■ **SUPPLIED MATERIAL**
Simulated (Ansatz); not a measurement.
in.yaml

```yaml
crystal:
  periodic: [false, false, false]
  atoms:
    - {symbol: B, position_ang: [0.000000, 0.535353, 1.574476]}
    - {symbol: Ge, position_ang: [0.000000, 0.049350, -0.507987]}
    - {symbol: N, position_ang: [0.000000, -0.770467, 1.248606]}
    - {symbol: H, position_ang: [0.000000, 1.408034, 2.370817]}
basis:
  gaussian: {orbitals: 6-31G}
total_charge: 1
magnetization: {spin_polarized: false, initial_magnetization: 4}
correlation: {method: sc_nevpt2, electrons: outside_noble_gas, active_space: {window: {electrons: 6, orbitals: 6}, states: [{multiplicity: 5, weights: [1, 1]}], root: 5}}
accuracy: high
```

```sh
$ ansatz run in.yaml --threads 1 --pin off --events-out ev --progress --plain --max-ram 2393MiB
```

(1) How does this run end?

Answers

■ **REQUIREMENT**
Repeating the listing in full, word for word, is the required output.

■ **WRITTEN RESPONSE**
Simulated (Ansatz); not a measurement.
in.yaml

```yaml
crystal:
  periodic: [false, false, false]
  atoms:
    - {symbol: B, position_ang: [0.000000, 0.535353, 1.574476]}
    - {symbol: Ge, position_ang: [0.000000, 0.049350, -0.507987]}
    - {symbol: N, position_ang: [0.000000, -0.770467, 1.248606]}
    - {symbol: H, position_ang: [0.000000, 1.408034, 2.370817]}
basis:
  gaussian: {orbitals: 6-31G}
total_charge: 1
magnetization: {spin_polarized: false, initial_magnetization: 4}
correlation: {method: sc_nevpt2, electrons: outside_noble_gas, active_space: {window: {electrons: 6, orbitals: 6}, states: [{multiplicity: 5, weights: [1, 1]}], root: 5}}
accuracy: high
```

```sh
$ ansatz run in.yaml --threads 1 --pin off --events-out ev --progress --plain --max-ram 2393MiB
```

(1) How does this run end?

Answers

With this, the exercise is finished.